» WORK ITEM: Please return the records below exactly as they stand.

» DATASET EXTRACT:
● ● ● ●

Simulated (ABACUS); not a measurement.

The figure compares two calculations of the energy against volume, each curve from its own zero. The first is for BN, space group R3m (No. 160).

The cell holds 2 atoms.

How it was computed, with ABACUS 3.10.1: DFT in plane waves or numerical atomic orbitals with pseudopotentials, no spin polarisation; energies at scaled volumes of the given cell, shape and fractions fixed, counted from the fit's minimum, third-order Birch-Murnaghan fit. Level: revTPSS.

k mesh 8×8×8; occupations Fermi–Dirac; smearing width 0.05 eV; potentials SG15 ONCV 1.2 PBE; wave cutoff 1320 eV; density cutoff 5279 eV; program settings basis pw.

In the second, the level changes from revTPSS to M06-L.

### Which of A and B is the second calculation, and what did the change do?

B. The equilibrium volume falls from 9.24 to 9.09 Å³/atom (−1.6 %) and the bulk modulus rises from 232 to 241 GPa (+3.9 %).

● ● ● ●

» ANSWER AREA:
Simulated (ABACUS); not a measurement.

The figure compares two calculations of the energy against volume, each curve from its own zero. The first is for BN, space group R3m (No. 160).

The cell holds 2 atoms.

How it was computed, with ABACUS 3.10.1: DFT in plane waves or numerical atomic orbitals with pseudopotentials, no spin polarisation; energies at scaled volumes of the given cell, shape and fractions fixed, counted from the fit's minimum, third-order Birch-Murnaghan fit. Level: revTPSS.

k mesh 8×8×8; occupations Fermi–Dirac; smearing width 0.05 eV; potentials SG15 ONCV 1.2 PBE; wave cutoff 1320 eV; density cutoff 5279 eV; program settings basis pw.

In the second, the level changes from revTPSS to M06-L.

### Which of A and B is the second calculation, and what did the change do?

B. The equilibrium volume falls from 9.24 to 9.09 Å³/atom (−1.6 %) and the bulk modulus rises from 232 to 241 GPa (+3.9 %).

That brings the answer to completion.